Work task: The answer must consist of every record below, reproduced exactly.

Excerpted records:
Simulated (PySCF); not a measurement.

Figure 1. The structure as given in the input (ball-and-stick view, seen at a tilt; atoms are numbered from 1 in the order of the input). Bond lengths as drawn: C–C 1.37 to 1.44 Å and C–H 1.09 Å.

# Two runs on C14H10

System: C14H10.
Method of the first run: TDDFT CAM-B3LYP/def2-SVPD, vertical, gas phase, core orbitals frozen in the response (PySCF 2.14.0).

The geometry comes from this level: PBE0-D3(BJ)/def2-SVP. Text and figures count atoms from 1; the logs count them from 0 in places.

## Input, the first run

Exercise response:
Simulated (PySCF); not a measurement.

Figure 1. The structure as given in the input (ball-and-stick view, seen at a tilt; atoms are numbered from 1 in the order of the input). Bond lengths as drawn: C–C 1.37 to 1.44 Å and C–H 1.09 Å.

# Two runs on C14H10

System: C14H10.
Method of the first run: TDDFT CAM-B3LYP/def2-SVPD, vertical, gas phase, core orbitals frozen in the response (PySCF 2.14.0).

The geometry comes from this level: PBE0-D3(BJ)/def2-SVP. Text and figures count atoms from 1; the logs count them from 0 in places.

## Input, the first run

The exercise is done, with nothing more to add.